§ Action item
Give again the entries below exactly, beginning at the first line and ending at the line with "## (4) A stricter".

═══ Record excerpts ═══

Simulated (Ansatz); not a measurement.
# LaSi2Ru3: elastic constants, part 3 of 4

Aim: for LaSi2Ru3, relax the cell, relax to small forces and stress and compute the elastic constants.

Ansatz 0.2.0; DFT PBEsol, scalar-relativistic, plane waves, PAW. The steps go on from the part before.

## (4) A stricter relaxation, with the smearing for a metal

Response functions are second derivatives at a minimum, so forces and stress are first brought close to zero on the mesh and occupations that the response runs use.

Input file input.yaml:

═══

§ Your solution
Simulated (Ansatz); not a measurement.
# LaSi2Ru3: elastic constants, part 3 of 4

Aim: for LaSi2Ru3, relax the cell, relax to small forces and stress and compute the elastic constants.

Ansatz 0.2.0; DFT PBEsol, scalar-relativistic, plane waves, PAW. The steps go on from the part before.

## (4) A stricter relaxation, with the smearing for a metal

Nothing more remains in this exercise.